### EXCERPTED RECORDS
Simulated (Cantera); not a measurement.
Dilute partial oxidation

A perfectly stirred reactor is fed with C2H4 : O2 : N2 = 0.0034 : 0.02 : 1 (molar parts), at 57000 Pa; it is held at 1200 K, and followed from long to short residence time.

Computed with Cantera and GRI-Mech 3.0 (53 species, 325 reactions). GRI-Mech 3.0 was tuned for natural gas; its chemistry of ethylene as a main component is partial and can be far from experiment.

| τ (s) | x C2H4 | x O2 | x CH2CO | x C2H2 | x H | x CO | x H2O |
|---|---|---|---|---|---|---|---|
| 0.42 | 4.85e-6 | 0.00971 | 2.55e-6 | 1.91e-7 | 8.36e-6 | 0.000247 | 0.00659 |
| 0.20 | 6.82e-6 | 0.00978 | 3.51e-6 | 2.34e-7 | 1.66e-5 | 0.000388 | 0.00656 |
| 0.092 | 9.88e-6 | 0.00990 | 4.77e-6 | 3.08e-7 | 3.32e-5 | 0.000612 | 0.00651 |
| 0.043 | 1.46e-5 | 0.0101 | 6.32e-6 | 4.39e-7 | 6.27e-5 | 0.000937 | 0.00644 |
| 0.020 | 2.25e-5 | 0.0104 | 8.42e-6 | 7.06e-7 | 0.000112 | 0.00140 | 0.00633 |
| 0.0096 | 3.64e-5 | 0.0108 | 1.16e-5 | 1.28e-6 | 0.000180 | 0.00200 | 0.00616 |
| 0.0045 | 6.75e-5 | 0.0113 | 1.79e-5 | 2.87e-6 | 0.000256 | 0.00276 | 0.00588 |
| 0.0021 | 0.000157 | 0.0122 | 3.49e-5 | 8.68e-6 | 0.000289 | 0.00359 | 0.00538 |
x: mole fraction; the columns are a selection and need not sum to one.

### WORK TASK
In the entries above, find the line with "Dilute partial oxidation" and the line with "A perfectly stirred", then restate word for word both of them and every line between, with nothing more.

### ANSWER AREA
Dilute partial oxidation

A perfectly stirred reactor is fed with C2H4 : O2 : N2 = 0.0034 : 0.02 : 1 (molar parts), at 57000 Pa; it is held at 1200 K, and followed from long to short residence time.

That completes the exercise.